### Brief
The job is to output each record again, character for character.

==============================
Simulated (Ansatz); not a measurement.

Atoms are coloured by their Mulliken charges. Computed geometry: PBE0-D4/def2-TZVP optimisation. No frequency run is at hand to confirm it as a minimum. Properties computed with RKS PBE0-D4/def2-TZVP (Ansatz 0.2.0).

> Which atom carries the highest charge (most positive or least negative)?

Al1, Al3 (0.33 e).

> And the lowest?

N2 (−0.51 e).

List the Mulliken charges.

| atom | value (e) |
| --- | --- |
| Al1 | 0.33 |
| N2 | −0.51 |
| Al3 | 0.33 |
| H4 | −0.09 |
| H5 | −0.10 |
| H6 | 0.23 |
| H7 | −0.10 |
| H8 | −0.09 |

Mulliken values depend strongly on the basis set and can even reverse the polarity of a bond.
==============================

### Written answer
Simulated (Ansatz); not a measurement.

Atoms are coloured by their Mulliken charges. Computed geometry: PBE0-D4/def2-TZVP optimisation. No frequency run is at hand to confirm it as a minimum. Properties computed with RKS PBE0-D4/def2-TZVP (Ansatz 0.2.0).

> Which atom carries the highest charge (most positive or least negative)?

Al1, Al3 (0.33 e).

> And the lowest?

N2 (−0.51 e).

List the Mulliken charges.

| atom | value (e) |
| --- | --- |
| Al1 | 0.33 |
| N2 | −0.51 |
| Al3 | 0.33 |
| H4 | −0.09 |
| H5 | −0.10 |
| H6 | 0.23 |
| H7 | −0.10 |
| H8 | −0.09 |

Mulliken values depend strongly on the basis set and can even reverse the polarity of a bond.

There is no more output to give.